> _Data records_

━━━

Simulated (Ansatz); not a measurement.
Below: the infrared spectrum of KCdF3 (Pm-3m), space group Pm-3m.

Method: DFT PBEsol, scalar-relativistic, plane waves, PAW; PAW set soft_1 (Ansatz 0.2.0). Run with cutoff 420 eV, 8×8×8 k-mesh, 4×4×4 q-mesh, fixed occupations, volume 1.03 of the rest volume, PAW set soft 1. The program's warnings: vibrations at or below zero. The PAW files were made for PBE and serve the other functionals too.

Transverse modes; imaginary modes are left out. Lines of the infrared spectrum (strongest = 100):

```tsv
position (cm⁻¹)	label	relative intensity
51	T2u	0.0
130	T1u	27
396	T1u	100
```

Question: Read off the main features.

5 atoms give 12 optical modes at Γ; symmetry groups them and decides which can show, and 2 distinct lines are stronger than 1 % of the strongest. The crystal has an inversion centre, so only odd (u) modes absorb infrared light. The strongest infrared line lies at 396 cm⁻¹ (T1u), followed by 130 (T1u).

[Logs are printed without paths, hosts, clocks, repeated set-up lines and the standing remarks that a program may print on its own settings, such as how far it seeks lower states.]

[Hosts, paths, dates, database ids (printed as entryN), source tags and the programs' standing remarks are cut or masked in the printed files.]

━━━

> _Assignment_
Restate, please, word for word the span of records running from the first line to the line bearing "[Logs are printed", both included, and nothing outside it.

> _Response_
Simulated (Ansatz); not a measurement.
Below: the infrared spectrum of KCdF3 (Pm-3m), space group Pm-3m.

Method: DFT PBEsol, scalar-relativistic, plane waves, PAW; PAW set soft_1 (Ansatz 0.2.0). Run with cutoff 420 eV, 8×8×8 k-mesh, 4×4×4 q-mesh, fixed occupations, volume 1.03 of the rest volume, PAW set soft 1. The program's warnings: vibrations at or below zero. The PAW files were made for PBE and serve the other functionals too.

Transverse modes; imaginary modes are left out. Lines of the infrared spectrum (strongest = 100):

```tsv
position (cm⁻¹)	label	relative intensity
51	T2u	0.0
130	T1u	27
396	T1u	100
```

Question: Read off the main features.

5 atoms give 12 optical modes at Γ; symmetry groups them and decides which can show, and 2 distinct lines are stronger than 1 % of the strongest. The crystal has an inversion centre, so only odd (u) modes absorb infrared light. The strongest infrared line lies at 396 cm⁻¹ (T1u), followed by 130 (T1u).

[Logs are printed without paths, hosts, clocks, repeated set-up lines and the standing remarks that a program may print on its own settings, such as how far it seeks lower states.]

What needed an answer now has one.